### Work instruction
Print the records exactly as they are written.

((

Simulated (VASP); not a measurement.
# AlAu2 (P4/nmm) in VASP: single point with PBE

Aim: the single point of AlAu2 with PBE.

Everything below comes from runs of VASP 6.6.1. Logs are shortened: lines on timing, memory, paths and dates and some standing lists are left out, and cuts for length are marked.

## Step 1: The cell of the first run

))

### Task answer
Simulated (VASP); not a measurement.
# AlAu2 (P4/nmm) in VASP: single point with PBE

Aim: the single point of AlAu2 with PBE.

Everything below comes from runs of VASP 6.6.1. Logs are shortened: lines on timing, memory, paths and dates and some standing lists are left out, and cuts for length are marked.

## Step 1: The cell of the first run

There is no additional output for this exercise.